== MATERIAL PROVIDED ==

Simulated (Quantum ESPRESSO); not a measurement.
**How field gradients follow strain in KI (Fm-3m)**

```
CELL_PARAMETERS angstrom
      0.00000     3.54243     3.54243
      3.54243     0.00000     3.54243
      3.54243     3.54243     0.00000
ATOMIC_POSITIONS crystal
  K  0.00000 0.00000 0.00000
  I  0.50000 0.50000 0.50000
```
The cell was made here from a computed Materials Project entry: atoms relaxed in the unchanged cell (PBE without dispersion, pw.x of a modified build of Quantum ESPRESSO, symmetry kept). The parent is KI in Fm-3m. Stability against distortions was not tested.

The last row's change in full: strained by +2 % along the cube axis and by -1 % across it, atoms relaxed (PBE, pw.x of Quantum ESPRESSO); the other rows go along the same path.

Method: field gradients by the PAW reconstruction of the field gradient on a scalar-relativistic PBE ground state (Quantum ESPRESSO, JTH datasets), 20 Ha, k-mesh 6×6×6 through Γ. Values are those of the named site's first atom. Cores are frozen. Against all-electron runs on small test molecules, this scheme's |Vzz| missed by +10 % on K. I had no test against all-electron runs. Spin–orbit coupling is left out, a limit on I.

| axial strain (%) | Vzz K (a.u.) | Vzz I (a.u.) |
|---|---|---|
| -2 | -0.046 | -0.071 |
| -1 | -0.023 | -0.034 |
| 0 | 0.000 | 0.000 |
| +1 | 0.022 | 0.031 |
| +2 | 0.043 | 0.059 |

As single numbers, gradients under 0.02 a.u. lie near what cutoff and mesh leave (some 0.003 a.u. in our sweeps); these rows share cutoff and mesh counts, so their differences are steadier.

===

- WORK INSTRUCTION
Restate, word for word and with nothing added, the lines from the first line of the listing through the one where "0.022 | 0.031 |" stands.

- TASK SOLUTION
Simulated (Quantum ESPRESSO); not a measurement.
**How field gradients follow strain in KI (Fm-3m)**

```
CELL_PARAMETERS angstrom
      0.00000     3.54243     3.54243
      3.54243     0.00000     3.54243
      3.54243     3.54243     0.00000
ATOMIC_POSITIONS crystal
  K  0.00000 0.00000 0.00000
  I  0.50000 0.50000 0.50000
```
The cell was made here from a computed Materials Project entry: atoms relaxed in the unchanged cell (PBE without dispersion, pw.x of a modified build of Quantum ESPRESSO, symmetry kept). The parent is KI in Fm-3m. Stability against distortions was not tested.

The last row's change in full: strained by +2 % along the cube axis and by -1 % across it, atoms relaxed (PBE, pw.x of Quantum ESPRESSO); the other rows go along the same path.

Method: field gradients by the PAW reconstruction of the field gradient on a scalar-relativistic PBE ground state (Quantum ESPRESSO, JTH datasets), 20 Ha, k-mesh 6×6×6 through Γ. Values are those of the named site's first atom. Cores are frozen. Against all-electron runs on small test molecules, this scheme's |Vzz| missed by +10 % on K. I had no test against all-electron runs. Spin–orbit coupling is left out, a limit on I.

| axial strain (%) | Vzz K (a.u.) | Vzz I (a.u.) |
|---|---|---|
| -2 | -0.046 | -0.071 |
| -1 | -0.023 | -0.034 |
| 0 | 0.000 | 0.000 |
| +1 | 0.022 | 0.031 |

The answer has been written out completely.